┄┄┄┄┄┄┄┄┄┄
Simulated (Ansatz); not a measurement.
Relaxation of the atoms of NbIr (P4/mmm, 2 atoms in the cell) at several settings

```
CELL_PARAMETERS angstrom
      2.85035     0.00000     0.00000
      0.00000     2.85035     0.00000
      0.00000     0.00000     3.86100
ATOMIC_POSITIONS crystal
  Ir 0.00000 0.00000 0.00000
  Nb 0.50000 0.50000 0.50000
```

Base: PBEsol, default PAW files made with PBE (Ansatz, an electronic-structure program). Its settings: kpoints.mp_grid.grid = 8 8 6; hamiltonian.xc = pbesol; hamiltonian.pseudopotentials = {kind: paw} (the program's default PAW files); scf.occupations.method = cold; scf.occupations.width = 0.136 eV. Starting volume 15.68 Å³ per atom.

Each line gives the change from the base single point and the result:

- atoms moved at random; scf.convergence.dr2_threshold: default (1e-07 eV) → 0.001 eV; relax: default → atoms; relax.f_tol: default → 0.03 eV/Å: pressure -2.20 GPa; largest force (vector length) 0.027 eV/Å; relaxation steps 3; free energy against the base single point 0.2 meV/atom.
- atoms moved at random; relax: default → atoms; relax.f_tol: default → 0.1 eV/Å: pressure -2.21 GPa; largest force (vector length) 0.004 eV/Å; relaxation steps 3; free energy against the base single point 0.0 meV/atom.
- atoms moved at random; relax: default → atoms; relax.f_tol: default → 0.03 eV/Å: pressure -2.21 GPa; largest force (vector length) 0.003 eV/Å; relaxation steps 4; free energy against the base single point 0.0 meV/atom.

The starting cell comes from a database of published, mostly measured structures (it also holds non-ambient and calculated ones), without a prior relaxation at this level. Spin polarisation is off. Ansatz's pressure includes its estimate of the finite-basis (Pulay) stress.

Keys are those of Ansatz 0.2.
┄┄┄┄┄┄┄┄┄┄

ACTION ITEM:
Stopping at the line containing "Base: PBEsol, default", please repeat exactly every line from the very start of the entries, that line included, and nothing more.

WORKED SOLUTION:
Simulated (Ansatz); not a measurement.
Relaxation of the atoms of NbIr (P4/mmm, 2 atoms in the cell) at several settings

```
CELL_PARAMETERS angstrom
      2.85035     0.00000     0.00000
      0.00000     2.85035     0.00000
      0.00000     0.00000     3.86100
ATOMIC_POSITIONS crystal
  Ir 0.00000 0.00000 0.00000
  Nb 0.50000 0.50000 0.50000
```

Base: PBEsol, default PAW files made with PBE (Ansatz, an electronic-structure program). Its settings: kpoints.mp_grid.grid = 8 8 6; hamiltonian.xc = pbesol; hamiltonian.pseudopotentials = {kind: paw} (the program's default PAW files); scf.occupations.method = cold; scf.occupations.width = 0.136 eV. Starting volume 15.68 Å³ per atom.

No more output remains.